### REQUIREMENT:
Every record must be copied exactly.

-----

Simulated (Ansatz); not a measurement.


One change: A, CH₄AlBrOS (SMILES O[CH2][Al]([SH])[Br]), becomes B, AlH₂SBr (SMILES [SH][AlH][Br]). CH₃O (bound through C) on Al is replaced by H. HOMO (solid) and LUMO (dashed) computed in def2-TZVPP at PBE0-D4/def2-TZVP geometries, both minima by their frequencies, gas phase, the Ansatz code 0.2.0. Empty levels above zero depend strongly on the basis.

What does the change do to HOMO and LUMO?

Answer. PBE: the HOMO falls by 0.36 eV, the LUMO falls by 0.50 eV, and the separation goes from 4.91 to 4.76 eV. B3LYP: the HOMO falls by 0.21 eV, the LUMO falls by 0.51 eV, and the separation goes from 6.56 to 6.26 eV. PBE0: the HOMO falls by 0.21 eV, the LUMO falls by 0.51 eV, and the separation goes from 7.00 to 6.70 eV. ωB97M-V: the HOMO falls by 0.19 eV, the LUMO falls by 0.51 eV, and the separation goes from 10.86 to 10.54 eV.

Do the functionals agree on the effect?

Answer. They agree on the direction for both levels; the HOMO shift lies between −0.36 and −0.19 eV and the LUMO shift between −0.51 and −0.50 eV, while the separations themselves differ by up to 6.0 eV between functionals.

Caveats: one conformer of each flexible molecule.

-----

### EXERCISE RESPONSE:
Simulated (Ansatz); not a measurement.


One change: A, CH₄AlBrOS (SMILES O[CH2][Al]([SH])[Br]), becomes B, AlH₂SBr (SMILES [SH][AlH][Br]). CH₃O (bound through C) on Al is replaced by H. HOMO (solid) and LUMO (dashed) computed in def2-TZVPP at PBE0-D4/def2-TZVP geometries, both minima by their frequencies, gas phase, the Ansatz code 0.2.0. Empty levels above zero depend strongly on the basis.

What does the change do to HOMO and LUMO?

Answer. PBE: the HOMO falls by 0.36 eV, the LUMO falls by 0.50 eV, and the separation goes from 4.91 to 4.76 eV. B3LYP: the HOMO falls by 0.21 eV, the LUMO falls by 0.51 eV, and the separation goes from 6.56 to 6.26 eV. PBE0: the HOMO falls by 0.21 eV, the LUMO falls by 0.51 eV, and the separation goes from 7.00 to 6.70 eV. ωB97M-V: the HOMO falls by 0.19 eV, the LUMO falls by 0.51 eV, and the separation goes from 10.86 to 10.54 eV.

Do the functionals agree on the effect?

Answer. They agree on the direction for both levels; the HOMO shift lies between −0.36 and −0.19 eV and the LUMO shift between −0.51 and −0.50 eV, while the separations themselves differ by up to 6.0 eV between functionals.

Caveats: one conformer of each flexible molecule.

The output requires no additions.